• [DATA PROVIDED]
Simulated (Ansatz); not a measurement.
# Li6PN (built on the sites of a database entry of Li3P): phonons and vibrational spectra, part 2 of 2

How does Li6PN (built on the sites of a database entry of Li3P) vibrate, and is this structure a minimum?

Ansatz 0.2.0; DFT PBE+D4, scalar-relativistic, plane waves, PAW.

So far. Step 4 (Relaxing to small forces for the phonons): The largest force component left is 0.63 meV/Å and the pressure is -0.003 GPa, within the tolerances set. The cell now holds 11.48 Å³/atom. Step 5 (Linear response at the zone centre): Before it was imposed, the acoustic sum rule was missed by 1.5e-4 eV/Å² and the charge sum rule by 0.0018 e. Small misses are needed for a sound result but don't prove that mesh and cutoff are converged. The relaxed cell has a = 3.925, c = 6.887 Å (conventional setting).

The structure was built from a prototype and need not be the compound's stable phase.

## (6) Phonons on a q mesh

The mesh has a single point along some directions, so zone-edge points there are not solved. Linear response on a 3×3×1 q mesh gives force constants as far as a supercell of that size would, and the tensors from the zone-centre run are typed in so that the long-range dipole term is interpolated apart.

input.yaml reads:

• [ASSIGNED TASK] Retype the records exactly.

• [WORKED SOLUTION]
Simulated (Ansatz); not a measurement.
# Li6PN (built on the sites of a database entry of Li3P): phonons and vibrational spectra, part 2 of 2

How does Li6PN (built on the sites of a database entry of Li3P) vibrate, and is this structure a minimum?

Ansatz 0.2.0; DFT PBE+D4, scalar-relativistic, plane waves, PAW.

So far. Step 4 (Relaxing to small forces for the phonons): The largest force component left is 0.63 meV/Å and the pressure is -0.003 GPa, within the tolerances set. The cell now holds 11.48 Å³/atom. Step 5 (Linear response at the zone centre): Before it was imposed, the acoustic sum rule was missed by 1.5e-4 eV/Å² and the charge sum rule by 0.0018 e. Small misses are needed for a sound result but don't prove that mesh and cutoff are converged. The relaxed cell has a = 3.925, c = 6.887 Å (conventional setting).

The structure was built from a prototype and need not be the compound's stable phase.

## (6) Phonons on a q mesh

The mesh has a single point along some directions, so zone-edge points there are not solved. Linear response on a 3×3×1 q mesh gives force constants as far as a supercell of that size would, and the tensors from the zone-centre run are typed in so that the long-range dipole term is interpolated apart.

input.yaml reads:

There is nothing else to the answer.